*** DATA UNDER STUDY Section Begins ***

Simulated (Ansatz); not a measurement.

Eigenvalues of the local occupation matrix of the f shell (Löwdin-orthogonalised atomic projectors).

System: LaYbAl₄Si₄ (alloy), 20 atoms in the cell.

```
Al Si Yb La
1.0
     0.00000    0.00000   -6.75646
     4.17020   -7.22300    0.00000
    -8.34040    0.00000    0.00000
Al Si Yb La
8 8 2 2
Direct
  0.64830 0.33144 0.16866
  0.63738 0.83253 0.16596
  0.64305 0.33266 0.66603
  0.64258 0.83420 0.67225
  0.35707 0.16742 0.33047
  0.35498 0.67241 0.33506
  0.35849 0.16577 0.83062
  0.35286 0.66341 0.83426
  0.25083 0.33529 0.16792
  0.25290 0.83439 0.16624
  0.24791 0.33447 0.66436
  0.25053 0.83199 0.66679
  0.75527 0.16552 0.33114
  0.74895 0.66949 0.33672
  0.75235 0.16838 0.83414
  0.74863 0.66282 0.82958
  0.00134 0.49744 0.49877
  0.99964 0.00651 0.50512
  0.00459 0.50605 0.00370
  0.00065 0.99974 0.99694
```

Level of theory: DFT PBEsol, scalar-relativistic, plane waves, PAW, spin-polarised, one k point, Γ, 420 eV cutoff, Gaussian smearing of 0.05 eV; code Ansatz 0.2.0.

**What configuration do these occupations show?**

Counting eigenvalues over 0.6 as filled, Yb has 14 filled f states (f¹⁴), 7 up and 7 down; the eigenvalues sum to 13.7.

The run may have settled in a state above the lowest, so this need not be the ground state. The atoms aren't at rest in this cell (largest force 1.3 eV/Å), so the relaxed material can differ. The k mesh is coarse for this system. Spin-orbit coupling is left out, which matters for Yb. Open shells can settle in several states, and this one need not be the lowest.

*** DATA UNDER STUDY Section Ends ***

Return the lines exactly as they stand, please. Start at the top of the material and finish with the line where "Counting eigenvalues over" appears.

TASK SOLUTION:
Simulated (Ansatz); not a measurement.

Eigenvalues of the local occupation matrix of the f shell (Löwdin-orthogonalised atomic projectors).

System: LaYbAl₄Si₄ (alloy), 20 atoms in the cell.

```
Al Si Yb La
1.0
     0.00000    0.00000   -6.75646
     4.17020   -7.22300    0.00000
    -8.34040    0.00000    0.00000
Al Si Yb La
8 8 2 2
Direct
  0.64830 0.33144 0.16866
  0.63738 0.83253 0.16596
  0.64305 0.33266 0.66603
  0.64258 0.83420 0.67225
  0.35707 0.16742 0.33047
  0.35498 0.67241 0.33506
  0.35849 0.16577 0.83062
  0.35286 0.66341 0.83426
  0.25083 0.33529 0.16792
  0.25290 0.83439 0.16624
  0.24791 0.33447 0.66436
  0.25053 0.83199 0.66679
  0.75527 0.16552 0.33114
  0.74895 0.66949 0.33672
  0.75235 0.16838 0.83414
  0.74863 0.66282 0.82958
  0.00134 0.49744 0.49877
  0.99964 0.00651 0.50512
  0.00459 0.50605 0.00370
  0.00065 0.99974 0.99694
```

Level of theory: DFT PBEsol, scalar-relativistic, plane waves, PAW, spin-polarised, one k point, Γ, 420 eV cutoff, Gaussian smearing of 0.05 eV; code Ansatz 0.2.0.

**What configuration do these occupations show?**

Counting eigenvalues over 0.6 as filled, Yb has 14 filled f states (f¹⁴), 7 up and 7 down; the eigenvalues sum to 13.7.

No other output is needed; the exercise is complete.